→ **Work item**
Write the data below out again, unchanged.

→ **Dataset excerpts**
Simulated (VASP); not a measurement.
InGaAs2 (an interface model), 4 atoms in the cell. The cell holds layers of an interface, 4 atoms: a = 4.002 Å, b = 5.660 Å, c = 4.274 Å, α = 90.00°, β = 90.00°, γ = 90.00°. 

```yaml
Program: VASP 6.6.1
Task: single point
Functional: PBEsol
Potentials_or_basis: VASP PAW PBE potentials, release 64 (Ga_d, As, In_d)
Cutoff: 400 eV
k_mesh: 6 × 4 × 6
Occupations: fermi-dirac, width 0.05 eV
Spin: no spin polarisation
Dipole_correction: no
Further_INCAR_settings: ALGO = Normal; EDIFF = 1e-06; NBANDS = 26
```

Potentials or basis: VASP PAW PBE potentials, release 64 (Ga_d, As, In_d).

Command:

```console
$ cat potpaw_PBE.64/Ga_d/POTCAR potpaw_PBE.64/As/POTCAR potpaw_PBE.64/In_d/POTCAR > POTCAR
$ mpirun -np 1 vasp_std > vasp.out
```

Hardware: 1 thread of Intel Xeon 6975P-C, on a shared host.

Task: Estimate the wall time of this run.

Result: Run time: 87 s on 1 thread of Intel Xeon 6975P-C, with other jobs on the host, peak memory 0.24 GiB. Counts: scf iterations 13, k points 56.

→ **Response box**
Simulated (VASP); not a measurement.
InGaAs2 (an interface model), 4 atoms in the cell. The cell holds layers of an interface, 4 atoms: a = 4.002 Å, b = 5.660 Å, c = 4.274 Å, α = 90.00°, β = 90.00°, γ = 90.00°. 

```yaml
Program: VASP 6.6.1
Task: single point
Functional: PBEsol
Potentials_or_basis: VASP PAW PBE potentials, release 64 (Ga_d, As, In_d)
Cutoff: 400 eV
k_mesh: 6 × 4 × 6
Occupations: fermi-dirac, width 0.05 eV
Spin: no spin polarisation
Dipole_correction: no
Further_INCAR_settings: ALGO = Normal; EDIFF = 1e-06; NBANDS = 26
```

Potentials or basis: VASP PAW PBE potentials, release 64 (Ga_d, As, In_d).

Command:

```console
$ cat potpaw_PBE.64/Ga_d/POTCAR potpaw_PBE.64/As/POTCAR potpaw_PBE.64/In_d/POTCAR > POTCAR
$ mpirun -np 1 vasp_std > vasp.out
```

Hardware: 1 thread of Intel Xeon 6975P-C, on a shared host.

Task: Estimate the wall time of this run.

Result: Run time: 87 s on 1 thread of Intel Xeon 6975P-C, with other jobs on the host, peak memory 0.24 GiB. Counts: scf iterations 13, k points 56.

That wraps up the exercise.